== WORK ORDER ==
The listing is to be printed in full, exactly as given.

─── LISTED ENTRIES ───

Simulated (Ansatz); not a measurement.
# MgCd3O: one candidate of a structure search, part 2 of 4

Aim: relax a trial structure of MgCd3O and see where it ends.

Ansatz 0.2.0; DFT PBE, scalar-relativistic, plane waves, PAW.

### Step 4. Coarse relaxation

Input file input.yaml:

───

== YOUR RESPONSE ==
Simulated (Ansatz); not a measurement.
# MgCd3O: one candidate of a structure search, part 2 of 4

Aim: relax a trial structure of MgCd3O and see where it ends.

Ansatz 0.2.0; DFT PBE, scalar-relativistic, plane waves, PAW.

### Step 4. Coarse relaxation

Input file input.yaml:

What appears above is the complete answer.